Exercise data
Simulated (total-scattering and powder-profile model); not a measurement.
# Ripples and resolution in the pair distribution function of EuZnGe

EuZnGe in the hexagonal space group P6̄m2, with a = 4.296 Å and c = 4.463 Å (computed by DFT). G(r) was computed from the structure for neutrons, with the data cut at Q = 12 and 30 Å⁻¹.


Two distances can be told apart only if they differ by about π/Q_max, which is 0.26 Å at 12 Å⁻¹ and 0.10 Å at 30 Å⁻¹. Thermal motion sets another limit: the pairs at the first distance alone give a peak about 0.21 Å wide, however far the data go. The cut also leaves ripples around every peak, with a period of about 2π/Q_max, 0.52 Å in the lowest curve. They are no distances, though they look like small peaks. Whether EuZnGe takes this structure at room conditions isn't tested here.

Task item
For each record above, output it exactly as written.

Exercise solution
Simulated (total-scattering and powder-profile model); not a measurement.
# Ripples and resolution in the pair distribution function of EuZnGe

EuZnGe in the hexagonal space group P6̄m2, with a = 4.296 Å and c = 4.463 Å (computed by DFT). G(r) was computed from the structure for neutrons, with the data cut at Q = 12 and 30 Å⁻¹.


Two distances can be told apart only if they differ by about π/Q_max, which is 0.26 Å at 12 Å⁻¹ and 0.10 Å at 30 Å⁻¹. Thermal motion sets another limit: the pairs at the first distance alone give a peak about 0.21 Å wide, however far the data go. The cut also leaves ripples around every peak, with a period of about 2π/Q_max, 0.52 Å in the lowest curve. They are no distances, though they look like small peaks. Whether EuZnGe takes this structure at room conditions isn't tested here.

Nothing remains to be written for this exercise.